*** GIVEN RECORDS ***

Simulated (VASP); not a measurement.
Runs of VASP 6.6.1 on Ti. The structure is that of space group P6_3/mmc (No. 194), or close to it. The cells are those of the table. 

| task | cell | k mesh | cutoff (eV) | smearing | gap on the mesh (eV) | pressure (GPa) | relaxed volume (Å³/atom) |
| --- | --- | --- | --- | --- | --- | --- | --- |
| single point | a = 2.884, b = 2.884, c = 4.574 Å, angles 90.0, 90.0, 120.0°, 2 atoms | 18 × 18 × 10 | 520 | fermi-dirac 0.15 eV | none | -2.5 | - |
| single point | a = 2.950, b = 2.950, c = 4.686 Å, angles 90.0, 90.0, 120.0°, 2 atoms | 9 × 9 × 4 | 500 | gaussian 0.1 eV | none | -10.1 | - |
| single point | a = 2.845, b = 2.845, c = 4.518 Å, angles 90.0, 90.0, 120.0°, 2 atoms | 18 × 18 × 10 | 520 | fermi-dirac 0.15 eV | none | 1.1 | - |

***

ACTIVITY: Set down every line of the listing again, exactly.

ANSWER BOX:
Simulated (VASP); not a measurement.
Runs of VASP 6.6.1 on Ti. The structure is that of space group P6_3/mmc (No. 194), or close to it. The cells are those of the table. 

| task | cell | k mesh | cutoff (eV) | smearing | gap on the mesh (eV) | pressure (GPa) | relaxed volume (Å³/atom) |
| --- | --- | --- | --- | --- | --- | --- | --- |
| single point | a = 2.884, b = 2.884, c = 4.574 Å, angles 90.0, 90.0, 120.0°, 2 atoms | 18 × 18 × 10 | 520 | fermi-dirac 0.15 eV | none | -2.5 | - |
| single point | a = 2.950, b = 2.950, c = 4.686 Å, angles 90.0, 90.0, 120.0°, 2 atoms | 9 × 9 × 4 | 500 | gaussian 0.1 eV | none | -10.1 | - |
| single point | a = 2.845, b = 2.845, c = 4.518 Å, angles 90.0, 90.0, 120.0°, 2 atoms | 18 × 18 × 10 | 520 | fermi-dirac 0.15 eV | none | 1.1 | - |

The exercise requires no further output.